*** Opening of Information shown ***
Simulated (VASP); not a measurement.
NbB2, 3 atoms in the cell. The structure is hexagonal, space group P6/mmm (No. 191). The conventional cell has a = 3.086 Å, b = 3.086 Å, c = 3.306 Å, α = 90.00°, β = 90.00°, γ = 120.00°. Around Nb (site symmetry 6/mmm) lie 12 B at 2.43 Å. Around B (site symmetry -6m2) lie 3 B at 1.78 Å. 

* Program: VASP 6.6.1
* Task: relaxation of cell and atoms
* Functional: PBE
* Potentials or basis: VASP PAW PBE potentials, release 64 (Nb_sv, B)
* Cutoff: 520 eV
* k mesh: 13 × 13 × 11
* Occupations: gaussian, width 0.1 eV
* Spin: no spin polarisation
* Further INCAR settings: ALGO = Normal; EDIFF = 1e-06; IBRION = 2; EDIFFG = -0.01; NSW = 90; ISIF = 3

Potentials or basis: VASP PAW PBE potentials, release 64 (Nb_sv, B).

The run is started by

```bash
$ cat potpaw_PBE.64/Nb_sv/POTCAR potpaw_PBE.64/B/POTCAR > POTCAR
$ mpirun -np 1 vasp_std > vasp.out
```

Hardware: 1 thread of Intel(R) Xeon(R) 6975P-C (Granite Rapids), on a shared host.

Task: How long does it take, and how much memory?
*** Close of Information shown ***

* [Exercise] Output the full listing without altering anything.

* [Answer space]
Simulated (VASP); not a measurement.
NbB2, 3 atoms in the cell. The structure is hexagonal, space group P6/mmm (No. 191). The conventional cell has a = 3.086 Å, b = 3.086 Å, c = 3.306 Å, α = 90.00°, β = 90.00°, γ = 120.00°. Around Nb (site symmetry 6/mmm) lie 12 B at 2.43 Å. Around B (site symmetry -6m2) lie 3 B at 1.78 Å. 

* Program: VASP 6.6.1
* Task: relaxation of cell and atoms
* Functional: PBE
* Potentials or basis: VASP PAW PBE potentials, release 64 (Nb_sv, B)
* Cutoff: 520 eV
* k mesh: 13 × 13 × 11
* Occupations: gaussian, width 0.1 eV
* Spin: no spin polarisation
* Further INCAR settings: ALGO = Normal; EDIFF = 1e-06; IBRION = 2; EDIFFG = -0.01; NSW = 90; ISIF = 3

Potentials or basis: VASP PAW PBE potentials, release 64 (Nb_sv, B).

The run is started by

```bash
$ cat potpaw_PBE.64/Nb_sv/POTCAR potpaw_PBE.64/B/POTCAR > POTCAR
$ mpirun -np 1 vasp_std > vasp.out
```

Hardware: 1 thread of Intel(R) Xeon(R) 6975P-C (Granite Rapids), on a shared host.

Task: How long does it take, and how much memory?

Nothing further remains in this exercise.